### Task item
Output, word for word, the lines of this listing that fall between the line with "- Free energy: -6150.2371" and the line with "- Energy extrapolated", counting both of those lines, and no others.

------------------------------
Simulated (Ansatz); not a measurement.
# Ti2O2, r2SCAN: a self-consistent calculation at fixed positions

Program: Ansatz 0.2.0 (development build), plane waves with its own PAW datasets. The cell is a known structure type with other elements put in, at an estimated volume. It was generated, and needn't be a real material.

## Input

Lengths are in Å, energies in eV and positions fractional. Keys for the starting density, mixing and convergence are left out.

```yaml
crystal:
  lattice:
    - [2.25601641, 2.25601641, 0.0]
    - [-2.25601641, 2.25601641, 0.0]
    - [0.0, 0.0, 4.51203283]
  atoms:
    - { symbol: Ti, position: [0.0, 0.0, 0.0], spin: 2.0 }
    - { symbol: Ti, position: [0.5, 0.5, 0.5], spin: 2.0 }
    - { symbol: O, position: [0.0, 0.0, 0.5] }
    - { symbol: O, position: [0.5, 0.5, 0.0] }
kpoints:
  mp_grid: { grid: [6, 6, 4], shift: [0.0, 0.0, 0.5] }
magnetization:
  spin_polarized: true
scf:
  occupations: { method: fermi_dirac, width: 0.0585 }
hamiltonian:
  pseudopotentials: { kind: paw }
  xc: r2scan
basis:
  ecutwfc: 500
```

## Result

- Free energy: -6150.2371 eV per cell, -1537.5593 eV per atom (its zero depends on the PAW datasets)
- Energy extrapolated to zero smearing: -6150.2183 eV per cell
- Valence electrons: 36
------------------------------

### Task answer
- Free energy: -6150.2371 eV per cell, -1537.5593 eV per atom (its zero depends on the PAW datasets)
- Energy extrapolated to zero smearing: -6150.2183 eV per cell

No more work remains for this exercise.